**TASK ITEM:** Could you copy the whole listing below exactly as written?

**DATA EXCERPTS:**
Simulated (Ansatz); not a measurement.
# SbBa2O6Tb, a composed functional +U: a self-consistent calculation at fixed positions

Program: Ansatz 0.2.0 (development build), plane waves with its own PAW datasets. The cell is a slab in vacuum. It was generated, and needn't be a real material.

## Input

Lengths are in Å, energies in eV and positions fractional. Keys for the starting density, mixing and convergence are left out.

**EXERCISE SOLUTION:**
Simulated (Ansatz); not a measurement.
# SbBa2O6Tb, a composed functional +U: a self-consistent calculation at fixed positions

Program: Ansatz 0.2.0 (development build), plane waves with its own PAW datasets. The cell is a slab in vacuum. It was generated, and needn't be a real material.

## Input

Lengths are in Å, energies in eV and positions fractional. Keys for the starting density, mixing and convergence are left out.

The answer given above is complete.